Set down, exactly, every line from the top of the listing through the one holding "Alike in both".

**** Data
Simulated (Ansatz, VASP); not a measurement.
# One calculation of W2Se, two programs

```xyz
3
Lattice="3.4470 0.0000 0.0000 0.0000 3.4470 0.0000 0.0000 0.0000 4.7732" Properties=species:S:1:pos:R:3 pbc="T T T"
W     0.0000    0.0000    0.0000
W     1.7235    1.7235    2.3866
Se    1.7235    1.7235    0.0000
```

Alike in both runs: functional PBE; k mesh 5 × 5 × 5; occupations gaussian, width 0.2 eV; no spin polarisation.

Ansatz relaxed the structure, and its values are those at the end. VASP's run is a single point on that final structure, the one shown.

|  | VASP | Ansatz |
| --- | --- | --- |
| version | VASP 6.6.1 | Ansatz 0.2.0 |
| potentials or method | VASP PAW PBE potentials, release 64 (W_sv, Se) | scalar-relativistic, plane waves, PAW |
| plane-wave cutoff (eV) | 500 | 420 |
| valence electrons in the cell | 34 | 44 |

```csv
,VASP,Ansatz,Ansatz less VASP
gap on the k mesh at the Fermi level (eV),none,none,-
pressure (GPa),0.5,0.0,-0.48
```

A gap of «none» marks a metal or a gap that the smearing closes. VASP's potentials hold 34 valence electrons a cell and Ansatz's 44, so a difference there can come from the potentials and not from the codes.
********

→ **Your solution**:
Simulated (Ansatz, VASP); not a measurement.
# One calculation of W2Se, two programs

```xyz
3
Lattice="3.4470 0.0000 0.0000 0.0000 3.4470 0.0000 0.0000 0.0000 4.7732" Properties=species:S:1:pos:R:3 pbc="T T T"
W     0.0000    0.0000    0.0000
W     1.7235    1.7235    2.3866
Se    1.7235    1.7235    0.0000
```

Alike in both runs: functional PBE; k mesh 5 × 5 × 5; occupations gaussian, width 0.2 eV; no spin polarisation.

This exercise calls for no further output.